________

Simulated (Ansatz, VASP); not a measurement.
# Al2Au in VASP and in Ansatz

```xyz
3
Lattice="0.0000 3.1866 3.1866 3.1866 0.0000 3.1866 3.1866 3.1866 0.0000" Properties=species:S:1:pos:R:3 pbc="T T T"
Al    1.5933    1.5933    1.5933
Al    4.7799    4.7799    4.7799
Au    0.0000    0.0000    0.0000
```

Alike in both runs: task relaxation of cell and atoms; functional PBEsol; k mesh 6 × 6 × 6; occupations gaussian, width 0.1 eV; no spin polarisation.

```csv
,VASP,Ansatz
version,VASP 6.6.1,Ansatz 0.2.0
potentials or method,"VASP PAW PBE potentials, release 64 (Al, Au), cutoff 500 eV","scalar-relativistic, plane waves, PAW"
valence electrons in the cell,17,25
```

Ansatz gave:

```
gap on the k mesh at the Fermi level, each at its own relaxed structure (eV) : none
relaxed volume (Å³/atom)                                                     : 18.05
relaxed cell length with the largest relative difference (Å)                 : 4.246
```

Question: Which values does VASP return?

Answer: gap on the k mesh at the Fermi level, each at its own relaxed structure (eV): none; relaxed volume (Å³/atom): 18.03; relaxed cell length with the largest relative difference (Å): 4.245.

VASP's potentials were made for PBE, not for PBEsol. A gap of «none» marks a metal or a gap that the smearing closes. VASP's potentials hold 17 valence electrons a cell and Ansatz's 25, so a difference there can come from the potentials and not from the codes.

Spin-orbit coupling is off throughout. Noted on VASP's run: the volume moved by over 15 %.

________

When the line with "Question: Which values does VASP return?" is reached in the data above, begin copying, and stop after the line with "VASP's potentials were"; copy each line exactly, both ends included.

Question: Which values does VASP return?

Answer: gap on the k mesh at the Fermi level, each at its own relaxed structure (eV): none; relaxed volume (Å³/atom): 18.03; relaxed cell length with the largest relative difference (Å): 4.245.

VASP's potentials were made for PBE, not for PBEsol. A gap of «none» marks a metal or a gap that the smearing closes. VASP's potentials hold 17 valence electrons a cell and Ansatz's 25, so a difference there can come from the potentials and not from the codes.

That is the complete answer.